Lines after the one containing "Core potentials replace" are to be omitted; print exactly each line from the start of the records up to and including it.

• [RECORD SET]
══════════
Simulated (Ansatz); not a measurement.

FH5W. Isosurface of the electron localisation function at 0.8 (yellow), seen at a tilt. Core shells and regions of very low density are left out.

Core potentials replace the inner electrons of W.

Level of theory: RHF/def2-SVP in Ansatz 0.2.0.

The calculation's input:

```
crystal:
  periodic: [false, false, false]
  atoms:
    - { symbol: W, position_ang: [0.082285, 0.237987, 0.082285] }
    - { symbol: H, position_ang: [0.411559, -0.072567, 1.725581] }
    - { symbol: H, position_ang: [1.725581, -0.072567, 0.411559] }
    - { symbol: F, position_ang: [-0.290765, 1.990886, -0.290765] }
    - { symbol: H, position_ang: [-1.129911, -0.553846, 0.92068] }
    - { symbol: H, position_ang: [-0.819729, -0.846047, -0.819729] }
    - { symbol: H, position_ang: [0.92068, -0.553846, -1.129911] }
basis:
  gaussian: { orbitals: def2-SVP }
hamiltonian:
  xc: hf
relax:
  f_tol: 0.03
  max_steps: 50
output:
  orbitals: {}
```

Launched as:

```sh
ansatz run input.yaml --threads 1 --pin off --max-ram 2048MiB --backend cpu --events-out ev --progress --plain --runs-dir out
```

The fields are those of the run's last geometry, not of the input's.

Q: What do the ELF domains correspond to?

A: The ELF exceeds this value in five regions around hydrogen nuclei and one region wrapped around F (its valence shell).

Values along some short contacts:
══════════

• [WRITTEN RESPONSE]
Simulated (Ansatz); not a measurement.

FH5W. Isosurface of the electron localisation function at 0.8 (yellow), seen at a tilt. Core shells and regions of very low density are left out.

Core potentials replace the inner electrons of W.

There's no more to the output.